__WORK ORDER__. Below are some entries; write out each one of them exactly.

/---

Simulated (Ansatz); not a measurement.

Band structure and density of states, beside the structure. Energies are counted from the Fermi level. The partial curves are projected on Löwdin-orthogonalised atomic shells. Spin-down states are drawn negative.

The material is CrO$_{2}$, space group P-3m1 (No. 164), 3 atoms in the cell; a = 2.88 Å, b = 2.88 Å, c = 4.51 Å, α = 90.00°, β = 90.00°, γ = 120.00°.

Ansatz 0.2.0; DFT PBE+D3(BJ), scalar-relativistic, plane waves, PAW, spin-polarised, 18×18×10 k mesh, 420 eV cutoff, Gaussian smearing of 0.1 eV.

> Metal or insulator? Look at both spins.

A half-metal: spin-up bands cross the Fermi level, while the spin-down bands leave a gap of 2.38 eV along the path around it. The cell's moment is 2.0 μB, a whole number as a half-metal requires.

\---

__ANSWER SECTION__.
Simulated (Ansatz); not a measurement.

Band structure and density of states, beside the structure. Energies are counted from the Fermi level. The partial curves are projected on Löwdin-orthogonalised atomic shells. Spin-down states are drawn negative.

The material is CrO$_{2}$, space group P-3m1 (No. 164), 3 atoms in the cell; a = 2.88 Å, b = 2.88 Å, c = 4.51 Å, α = 90.00°, β = 90.00°, γ = 120.00°.

Ansatz 0.2.0; DFT PBE+D3(BJ), scalar-relativistic, plane waves, PAW, spin-polarised, 18×18×10 k mesh, 420 eV cutoff, Gaussian smearing of 0.1 eV.

> Metal or insulator? Look at both spins.

A half-metal: spin-up bands cross the Fermi level, while the spin-down bands leave a gap of 2.38 eV along the path around it. The cell's moment is 2.0 μB, a whole number as a half-metal requires.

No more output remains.